** EXERCISE **
Retyping the entire listing exactly is the task.

** EXCERPTED RECORDS **
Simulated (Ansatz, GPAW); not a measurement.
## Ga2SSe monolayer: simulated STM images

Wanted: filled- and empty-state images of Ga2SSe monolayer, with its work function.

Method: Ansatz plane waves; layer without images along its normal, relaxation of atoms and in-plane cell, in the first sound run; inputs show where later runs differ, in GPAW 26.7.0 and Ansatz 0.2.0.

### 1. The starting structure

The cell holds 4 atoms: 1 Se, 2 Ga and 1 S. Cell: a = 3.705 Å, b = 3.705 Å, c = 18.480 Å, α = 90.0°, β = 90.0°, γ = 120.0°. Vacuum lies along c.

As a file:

** TASK OUTPUT **
Simulated (Ansatz, GPAW); not a measurement.
## Ga2SSe monolayer: simulated STM images

Wanted: filled- and empty-state images of Ga2SSe monolayer, with its work function.

Method: Ansatz plane waves; layer without images along its normal, relaxation of atoms and in-plane cell, in the first sound run; inputs show where later runs differ, in GPAW 26.7.0 and Ansatz 0.2.0.

### 1. The starting structure

The cell holds 4 atoms: 1 Se, 2 Ga and 1 S. Cell: a = 3.705 Å, b = 3.705 Å, c = 18.480 Å, α = 90.0°, β = 90.0°, γ = 120.0°. Vacuum lies along c.

As a file:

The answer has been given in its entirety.